**EXERCISE**
Return, word for word, only the lines of the data below that lie between the line with "Calculated with Ansatz" and the line with "Answer: Ansatz gave: Downhill: ΔE = -0.45 eV.", those two lines included.

-=-=-=-=-

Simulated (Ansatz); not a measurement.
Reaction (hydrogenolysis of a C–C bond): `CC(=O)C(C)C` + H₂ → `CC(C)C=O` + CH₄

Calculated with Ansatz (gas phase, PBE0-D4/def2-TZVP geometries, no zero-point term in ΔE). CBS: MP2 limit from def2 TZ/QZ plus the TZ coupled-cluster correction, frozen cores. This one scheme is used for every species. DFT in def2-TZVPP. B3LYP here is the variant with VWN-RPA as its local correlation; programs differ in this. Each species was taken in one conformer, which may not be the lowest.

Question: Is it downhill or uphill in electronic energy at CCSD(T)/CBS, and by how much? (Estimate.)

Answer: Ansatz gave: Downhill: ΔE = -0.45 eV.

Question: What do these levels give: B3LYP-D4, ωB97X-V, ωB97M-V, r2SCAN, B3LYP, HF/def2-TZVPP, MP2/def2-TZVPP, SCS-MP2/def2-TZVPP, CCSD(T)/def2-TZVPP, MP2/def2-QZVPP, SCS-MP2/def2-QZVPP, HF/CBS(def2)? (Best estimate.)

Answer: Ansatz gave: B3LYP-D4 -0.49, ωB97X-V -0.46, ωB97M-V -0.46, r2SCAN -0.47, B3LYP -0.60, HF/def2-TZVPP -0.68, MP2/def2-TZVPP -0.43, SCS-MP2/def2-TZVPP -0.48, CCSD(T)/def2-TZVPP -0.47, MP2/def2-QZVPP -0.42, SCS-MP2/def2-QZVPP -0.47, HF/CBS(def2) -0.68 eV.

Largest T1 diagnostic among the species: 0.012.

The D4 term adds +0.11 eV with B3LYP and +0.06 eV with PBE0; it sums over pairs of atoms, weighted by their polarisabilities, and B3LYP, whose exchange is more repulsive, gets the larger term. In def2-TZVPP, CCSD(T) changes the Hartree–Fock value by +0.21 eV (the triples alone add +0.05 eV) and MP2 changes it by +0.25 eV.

-=-=-=-=-

**ANSWER AREA**
Calculated with Ansatz (gas phase, PBE0-D4/def2-TZVP geometries, no zero-point term in ΔE). CBS: MP2 limit from def2 TZ/QZ plus the TZ coupled-cluster correction, frozen cores. This one scheme is used for every species. DFT in def2-TZVPP. B3LYP here is the variant with VWN-RPA as its local correlation; programs differ in this. Each species was taken in one conformer, which may not be the lowest.

Question: Is it downhill or uphill in electronic energy at CCSD(T)/CBS, and by how much? (Estimate.)

Answer: Ansatz gave: Downhill: ΔE = -0.45 eV.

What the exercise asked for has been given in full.